Up to and including the line containing "Numbers of over", please reproduce the lines of the listing below, starting from the top.

:::::

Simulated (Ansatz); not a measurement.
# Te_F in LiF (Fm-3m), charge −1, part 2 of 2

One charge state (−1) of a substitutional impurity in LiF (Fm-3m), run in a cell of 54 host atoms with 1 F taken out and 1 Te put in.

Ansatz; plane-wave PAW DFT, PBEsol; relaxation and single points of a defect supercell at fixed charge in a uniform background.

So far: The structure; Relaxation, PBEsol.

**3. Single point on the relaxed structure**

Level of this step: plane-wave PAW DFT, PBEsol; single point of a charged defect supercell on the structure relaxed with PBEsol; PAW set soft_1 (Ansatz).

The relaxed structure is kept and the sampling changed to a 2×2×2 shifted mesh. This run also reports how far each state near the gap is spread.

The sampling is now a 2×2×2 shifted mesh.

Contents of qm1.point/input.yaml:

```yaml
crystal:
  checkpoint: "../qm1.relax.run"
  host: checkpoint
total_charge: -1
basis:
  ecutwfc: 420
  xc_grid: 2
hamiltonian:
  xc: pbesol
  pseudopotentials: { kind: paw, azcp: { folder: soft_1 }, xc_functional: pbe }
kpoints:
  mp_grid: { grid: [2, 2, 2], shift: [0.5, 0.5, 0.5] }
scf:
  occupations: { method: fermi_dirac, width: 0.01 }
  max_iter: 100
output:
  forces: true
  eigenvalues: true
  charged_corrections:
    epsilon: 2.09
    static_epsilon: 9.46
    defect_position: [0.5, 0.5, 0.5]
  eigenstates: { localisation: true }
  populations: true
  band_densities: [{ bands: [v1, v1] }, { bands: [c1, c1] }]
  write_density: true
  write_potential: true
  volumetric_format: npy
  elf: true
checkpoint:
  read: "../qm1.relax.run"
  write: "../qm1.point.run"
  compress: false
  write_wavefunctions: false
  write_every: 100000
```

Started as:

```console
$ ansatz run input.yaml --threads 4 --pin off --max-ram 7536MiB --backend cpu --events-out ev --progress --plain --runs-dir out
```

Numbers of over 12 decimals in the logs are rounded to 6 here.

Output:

:::::

Answer area:
Simulated (Ansatz); not a measurement.
# Te_F in LiF (Fm-3m), charge −1, part 2 of 2

One charge state (−1) of a substitutional impurity in LiF (Fm-3m), run in a cell of 54 host atoms with 1 F taken out and 1 Te put in.

Ansatz; plane-wave PAW DFT, PBEsol; relaxation and single points of a defect supercell at fixed charge in a uniform background.

So far: The structure; Relaxation, PBEsol.

**3. Single point on the relaxed structure**

Level of this step: plane-wave PAW DFT, PBEsol; single point of a charged defect supercell on the structure relaxed with PBEsol; PAW set soft_1 (Ansatz).

The relaxed structure is kept and the sampling changed to a 2×2×2 shifted mesh. This run also reports how far each state near the gap is spread.

The sampling is now a 2×2×2 shifted mesh.

Contents of qm1.point/input.yaml:

```yaml
crystal:
  checkpoint: "../qm1.relax.run"
  host: checkpoint
total_charge: -1
basis:
  ecutwfc: 420
  xc_grid: 2
hamiltonian:
  xc: pbesol
  pseudopotentials: { kind: paw, azcp: { folder: soft_1 }, xc_functional: pbe }
kpoints:
  mp_grid: { grid: [2, 2, 2], shift: [0.5, 0.5, 0.5] }
scf:
  occupations: { method: fermi_dirac, width: 0.01 }
  max_iter: 100
output:
  forces: true
  eigenvalues: true
  charged_corrections:
    epsilon: 2.09
    static_epsilon: 9.46
    defect_position: [0.5, 0.5, 0.5]
  eigenstates: { localisation: true }
  populations: true
  band_densities: [{ bands: [v1, v1] }, { bands: [c1, c1] }]
  write_density: true
  write_potential: true
  volumetric_format: npy
  elf: true
checkpoint:
  read: "../qm1.relax.run"
  write: "../qm1.point.run"
  compress: false
  write_wavefunctions: false
  write_every: 100000
```

Started as:

```console
$ ansatz run input.yaml --threads 4 --pin off --max-ram 7536MiB --backend cpu --events-out ev --progress --plain --runs-dir out
```

Numbers of over 12 decimals in the logs are rounded to 6 here.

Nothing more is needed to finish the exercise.